Activity
When you write the records again, keep every line exactly as it was.

Given records
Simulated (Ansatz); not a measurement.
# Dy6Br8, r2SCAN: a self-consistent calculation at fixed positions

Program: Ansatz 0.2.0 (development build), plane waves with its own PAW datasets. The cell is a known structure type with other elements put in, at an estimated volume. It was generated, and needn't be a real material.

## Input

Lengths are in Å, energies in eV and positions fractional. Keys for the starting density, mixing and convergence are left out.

Exercise response
Simulated (Ansatz); not a measurement.
# Dy6Br8, r2SCAN: a self-consistent calculation at fixed positions

Program: Ansatz 0.2.0 (development build), plane waves with its own PAW datasets. The cell is a known structure type with other elements put in, at an estimated volume. It was generated, and needn't be a real material.

## Input

Lengths are in Å, energies in eV and positions fractional. Keys for the starting density, mixing and convergence are left out.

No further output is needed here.